DATA EXTRACT
==========
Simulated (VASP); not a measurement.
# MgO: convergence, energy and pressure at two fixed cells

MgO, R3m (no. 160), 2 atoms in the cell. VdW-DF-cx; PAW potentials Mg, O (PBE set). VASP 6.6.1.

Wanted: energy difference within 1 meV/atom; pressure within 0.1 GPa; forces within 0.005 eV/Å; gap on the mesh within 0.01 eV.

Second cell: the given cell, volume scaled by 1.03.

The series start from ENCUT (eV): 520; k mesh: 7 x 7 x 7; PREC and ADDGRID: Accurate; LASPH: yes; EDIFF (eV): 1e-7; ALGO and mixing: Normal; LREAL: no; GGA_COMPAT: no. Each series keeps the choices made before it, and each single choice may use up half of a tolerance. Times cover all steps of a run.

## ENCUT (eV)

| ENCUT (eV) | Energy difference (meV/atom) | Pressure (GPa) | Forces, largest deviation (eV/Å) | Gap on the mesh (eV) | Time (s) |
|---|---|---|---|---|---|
==========

ASSIGNED TASK
Copy every record verbatim.

RESPONSE BOX
Simulated (VASP); not a measurement.
# MgO: convergence, energy and pressure at two fixed cells

MgO, R3m (no. 160), 2 atoms in the cell. VdW-DF-cx; PAW potentials Mg, O (PBE set). VASP 6.6.1.

Wanted: energy difference within 1 meV/atom; pressure within 0.1 GPa; forces within 0.005 eV/Å; gap on the mesh within 0.01 eV.

Second cell: the given cell, volume scaled by 1.03.

The series start from ENCUT (eV): 520; k mesh: 7 x 7 x 7; PREC and ADDGRID: Accurate; LASPH: yes; EDIFF (eV): 1e-7; ALGO and mixing: Normal; LREAL: no; GGA_COMPAT: no. Each series keeps the choices made before it, and each single choice may use up half of a tolerance. Times cover all steps of a run.

## ENCUT (eV)

| ENCUT (eV) | Energy difference (meV/atom) | Pressure (GPa) | Forces, largest deviation (eV/Å) | Gap on the mesh (eV) | Time (s) |
|---|---|---|---|---|---|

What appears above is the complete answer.